** Provided records follows **

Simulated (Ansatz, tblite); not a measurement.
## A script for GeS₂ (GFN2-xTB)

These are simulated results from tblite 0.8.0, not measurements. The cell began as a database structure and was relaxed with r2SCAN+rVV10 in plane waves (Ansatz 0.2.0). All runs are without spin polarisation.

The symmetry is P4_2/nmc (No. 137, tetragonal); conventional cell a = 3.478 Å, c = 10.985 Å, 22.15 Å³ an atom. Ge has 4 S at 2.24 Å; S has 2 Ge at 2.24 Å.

** End of Provided records **

- _Assignment_
Output every line of the listing word for word.

- _Task solution_
Simulated (Ansatz, tblite); not a measurement.
## A script for GeS₂ (GFN2-xTB)

These are simulated results from tblite 0.8.0, not measurements. The cell began as a database structure and was relaxed with r2SCAN+rVV10 in plane waves (Ansatz 0.2.0). All runs are without spin polarisation.

The symmetry is P4_2/nmc (No. 137, tetragonal); conventional cell a = 3.478 Å, c = 10.985 Å, 22.15 Å³ an atom. Ge has 4 S at 2.24 Å; S has 2 Ge at 2.24 Å.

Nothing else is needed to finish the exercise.